★ ★ ★ ★ ★ ★ ★
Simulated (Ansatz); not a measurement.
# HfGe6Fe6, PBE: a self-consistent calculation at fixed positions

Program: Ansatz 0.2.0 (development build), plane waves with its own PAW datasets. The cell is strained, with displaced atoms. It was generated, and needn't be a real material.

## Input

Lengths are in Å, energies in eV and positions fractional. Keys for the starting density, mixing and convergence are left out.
★ ★ ★ ★ ★ ★ ★

WORK ITEM: Only the lines from the beginning of the data above through the line containing "# HfGe6Fe6, PBE: a" should be repeated, exactly as they appear.

YOUR RESPONSE:
Simulated (Ansatz); not a measurement.
# HfGe6Fe6, PBE: a self-consistent calculation at fixed positions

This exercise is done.